- Action item
Restate the whole listing exactly, leaving nothing out.

- Source data
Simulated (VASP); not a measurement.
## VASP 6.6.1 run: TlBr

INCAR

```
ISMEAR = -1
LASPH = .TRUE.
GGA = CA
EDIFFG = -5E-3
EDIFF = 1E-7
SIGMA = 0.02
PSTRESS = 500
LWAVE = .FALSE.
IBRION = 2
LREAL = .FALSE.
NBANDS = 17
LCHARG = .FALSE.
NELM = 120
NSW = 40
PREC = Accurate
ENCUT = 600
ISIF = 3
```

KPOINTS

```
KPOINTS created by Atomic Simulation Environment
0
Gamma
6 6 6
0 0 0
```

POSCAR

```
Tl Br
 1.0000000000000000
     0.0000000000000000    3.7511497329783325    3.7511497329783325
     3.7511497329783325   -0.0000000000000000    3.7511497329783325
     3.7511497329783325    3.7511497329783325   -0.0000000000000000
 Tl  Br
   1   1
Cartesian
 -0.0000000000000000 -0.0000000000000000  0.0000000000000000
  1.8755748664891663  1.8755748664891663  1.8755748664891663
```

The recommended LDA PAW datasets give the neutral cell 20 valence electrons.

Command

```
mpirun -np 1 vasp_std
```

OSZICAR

- Result
Simulated (VASP); not a measurement.
## VASP 6.6.1 run: TlBr

INCAR

```
ISMEAR = -1
LASPH = .TRUE.
GGA = CA
EDIFFG = -5E-3
EDIFF = 1E-7
SIGMA = 0.02
PSTRESS = 500
LWAVE = .FALSE.
IBRION = 2
LREAL = .FALSE.
NBANDS = 17
LCHARG = .FALSE.
NELM = 120
NSW = 40
PREC = Accurate
ENCUT = 600
ISIF = 3
```

KPOINTS

```
KPOINTS created by Atomic Simulation Environment
0
Gamma
6 6 6
0 0 0
```

POSCAR

```
Tl Br
 1.0000000000000000
     0.0000000000000000    3.7511497329783325    3.7511497329783325
     3.7511497329783325   -0.0000000000000000    3.7511497329783325
     3.7511497329783325    3.7511497329783325   -0.0000000000000000
 Tl  Br
   1   1
Cartesian
 -0.0000000000000000 -0.0000000000000000  0.0000000000000000
  1.8755748664891663  1.8755748664891663  1.8755748664891663
```

The recommended LDA PAW datasets give the neutral cell 20 valence electrons.

Command

```
mpirun -np 1 vasp_std
```

OSZICAR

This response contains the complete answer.